EXERCISE: Please output the data below exactly as given, starting at its first line and stopping after the line that contains "(1) What changes when all atoms relax?".

AVAILABLE DATA:
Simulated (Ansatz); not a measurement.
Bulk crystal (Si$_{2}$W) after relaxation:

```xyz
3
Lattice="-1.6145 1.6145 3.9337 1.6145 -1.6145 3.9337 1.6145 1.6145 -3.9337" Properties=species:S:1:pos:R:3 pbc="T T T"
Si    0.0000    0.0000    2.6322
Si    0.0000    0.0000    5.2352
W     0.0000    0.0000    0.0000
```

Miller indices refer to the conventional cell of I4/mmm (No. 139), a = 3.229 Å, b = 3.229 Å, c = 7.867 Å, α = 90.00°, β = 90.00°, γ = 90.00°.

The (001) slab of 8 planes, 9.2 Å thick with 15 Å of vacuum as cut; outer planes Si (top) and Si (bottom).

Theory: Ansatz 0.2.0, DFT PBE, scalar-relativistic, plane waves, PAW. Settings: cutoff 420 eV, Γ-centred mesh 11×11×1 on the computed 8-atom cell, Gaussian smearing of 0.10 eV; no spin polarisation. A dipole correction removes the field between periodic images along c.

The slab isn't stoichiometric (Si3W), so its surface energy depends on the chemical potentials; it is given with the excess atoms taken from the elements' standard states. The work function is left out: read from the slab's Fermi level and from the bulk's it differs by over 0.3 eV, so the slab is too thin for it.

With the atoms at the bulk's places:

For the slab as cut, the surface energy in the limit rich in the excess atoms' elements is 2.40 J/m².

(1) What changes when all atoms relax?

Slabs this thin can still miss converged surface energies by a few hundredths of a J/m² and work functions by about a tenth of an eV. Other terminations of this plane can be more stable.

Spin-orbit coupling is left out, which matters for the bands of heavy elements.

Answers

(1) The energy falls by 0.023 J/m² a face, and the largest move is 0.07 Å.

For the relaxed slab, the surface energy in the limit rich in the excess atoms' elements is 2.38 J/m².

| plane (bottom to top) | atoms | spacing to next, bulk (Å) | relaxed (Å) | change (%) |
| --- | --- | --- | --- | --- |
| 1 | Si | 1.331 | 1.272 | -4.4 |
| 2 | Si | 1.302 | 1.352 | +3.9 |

EXERCISE OUTPUT:
Simulated (Ansatz); not a measurement.
Bulk crystal (Si$_{2}$W) after relaxation:

```xyz
3
Lattice="-1.6145 1.6145 3.9337 1.6145 -1.6145 3.9337 1.6145 1.6145 -3.9337" Properties=species:S:1:pos:R:3 pbc="T T T"
Si    0.0000    0.0000    2.6322
Si    0.0000    0.0000    5.2352
W     0.0000    0.0000    0.0000
```

Miller indices refer to the conventional cell of I4/mmm (No. 139), a = 3.229 Å, b = 3.229 Å, c = 7.867 Å, α = 90.00°, β = 90.00°, γ = 90.00°.

The (001) slab of 8 planes, 9.2 Å thick with 15 Å of vacuum as cut; outer planes Si (top) and Si (bottom).

Theory: Ansatz 0.2.0, DFT PBE, scalar-relativistic, plane waves, PAW. Settings: cutoff 420 eV, Γ-centred mesh 11×11×1 on the computed 8-atom cell, Gaussian smearing of 0.10 eV; no spin polarisation. A dipole correction removes the field between periodic images along c.

The slab isn't stoichiometric (Si3W), so its surface energy depends on the chemical potentials; it is given with the excess atoms taken from the elements' standard states. The work function is left out: read from the slab's Fermi level and from the bulk's it differs by over 0.3 eV, so the slab is too thin for it.

With the atoms at the bulk's places:

For the slab as cut, the surface energy in the limit rich in the excess atoms' elements is 2.40 J/m².

(1) What changes when all atoms relax?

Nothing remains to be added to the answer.